◆ Exercise
Copy, word for word, the lines of the entries below between the one with "Method: Ansatz 0.2.0, UKS" and the one with "Q: Which of the two is the end point?", inclusive, and leave out everything else.

◆ Extracted entries
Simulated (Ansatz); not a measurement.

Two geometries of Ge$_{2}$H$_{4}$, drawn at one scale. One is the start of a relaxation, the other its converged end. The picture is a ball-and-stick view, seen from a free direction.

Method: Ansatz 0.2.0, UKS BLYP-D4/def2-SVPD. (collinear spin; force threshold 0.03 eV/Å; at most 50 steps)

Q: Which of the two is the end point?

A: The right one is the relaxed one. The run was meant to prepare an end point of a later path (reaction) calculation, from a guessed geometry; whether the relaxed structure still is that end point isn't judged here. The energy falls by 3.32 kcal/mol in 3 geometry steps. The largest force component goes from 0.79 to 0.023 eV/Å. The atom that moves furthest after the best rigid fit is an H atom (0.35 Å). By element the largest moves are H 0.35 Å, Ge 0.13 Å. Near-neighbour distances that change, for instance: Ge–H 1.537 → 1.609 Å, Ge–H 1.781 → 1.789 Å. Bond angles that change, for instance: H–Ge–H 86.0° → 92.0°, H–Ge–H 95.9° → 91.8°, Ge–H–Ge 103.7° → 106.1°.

◆ Reply
Method: Ansatz 0.2.0, UKS BLYP-D4/def2-SVPD. (collinear spin; force threshold 0.03 eV/Å; at most 50 steps)

Q: Which of the two is the end point?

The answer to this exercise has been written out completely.